Assigned task >>
Your task is to transcribe, without alteration, the lines from the top of the material below through the line bearing "Program: Ansatz 0.2.0", inclusive.

□ □ □ □ □
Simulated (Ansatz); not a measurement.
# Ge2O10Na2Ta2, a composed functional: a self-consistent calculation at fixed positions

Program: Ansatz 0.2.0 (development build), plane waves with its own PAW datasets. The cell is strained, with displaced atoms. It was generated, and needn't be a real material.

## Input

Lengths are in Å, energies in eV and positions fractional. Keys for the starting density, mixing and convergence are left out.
□ □ □ □ □

Your response >>
Simulated (Ansatz); not a measurement.
# Ge2O10Na2Ta2, a composed functional: a self-consistent calculation at fixed positions

Program: Ansatz 0.2.0 (development build), plane waves with its own PAW datasets. The cell is strained, with displaced atoms. It was generated, and needn't be a real material.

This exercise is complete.